* Data extracts
#####

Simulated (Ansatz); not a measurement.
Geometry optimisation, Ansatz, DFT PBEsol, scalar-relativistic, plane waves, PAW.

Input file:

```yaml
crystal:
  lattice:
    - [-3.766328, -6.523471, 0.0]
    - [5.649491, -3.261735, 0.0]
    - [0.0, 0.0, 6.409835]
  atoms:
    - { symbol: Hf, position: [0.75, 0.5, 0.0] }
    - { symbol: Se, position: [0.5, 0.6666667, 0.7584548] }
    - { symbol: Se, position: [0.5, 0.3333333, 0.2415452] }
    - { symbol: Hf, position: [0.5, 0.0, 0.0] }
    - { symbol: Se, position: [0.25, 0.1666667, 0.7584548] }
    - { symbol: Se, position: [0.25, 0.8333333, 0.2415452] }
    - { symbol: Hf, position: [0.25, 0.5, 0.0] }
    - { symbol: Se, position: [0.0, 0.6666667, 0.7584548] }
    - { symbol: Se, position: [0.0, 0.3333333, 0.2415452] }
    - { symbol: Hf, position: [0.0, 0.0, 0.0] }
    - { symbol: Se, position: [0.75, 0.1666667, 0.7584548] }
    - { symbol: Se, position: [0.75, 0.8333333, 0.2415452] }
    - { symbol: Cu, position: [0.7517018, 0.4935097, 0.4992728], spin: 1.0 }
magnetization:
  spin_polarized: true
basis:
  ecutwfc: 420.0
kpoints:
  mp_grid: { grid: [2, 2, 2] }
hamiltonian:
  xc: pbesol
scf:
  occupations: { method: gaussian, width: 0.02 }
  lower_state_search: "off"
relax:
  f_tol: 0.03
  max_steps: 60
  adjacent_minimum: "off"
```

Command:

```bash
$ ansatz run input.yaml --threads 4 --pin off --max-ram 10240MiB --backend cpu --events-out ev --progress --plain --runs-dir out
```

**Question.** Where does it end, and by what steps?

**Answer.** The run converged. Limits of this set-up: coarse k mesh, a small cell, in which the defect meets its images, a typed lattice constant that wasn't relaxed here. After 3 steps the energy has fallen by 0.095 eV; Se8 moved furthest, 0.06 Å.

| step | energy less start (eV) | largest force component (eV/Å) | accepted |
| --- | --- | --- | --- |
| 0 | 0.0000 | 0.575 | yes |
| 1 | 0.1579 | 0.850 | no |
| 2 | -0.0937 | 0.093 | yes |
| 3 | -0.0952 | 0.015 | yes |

#####

* Assignment
What is needed is a verbatim copy of every line in the records above from the one containing "0.575 | yes |" down to the one containing "0.093 | yes |", both included, and nothing more.

* Task output
| 0 | 0.0000 | 0.575 | yes |
| 1 | 0.1579 | 0.850 | no |
| 2 | -0.0937 | 0.093 | yes |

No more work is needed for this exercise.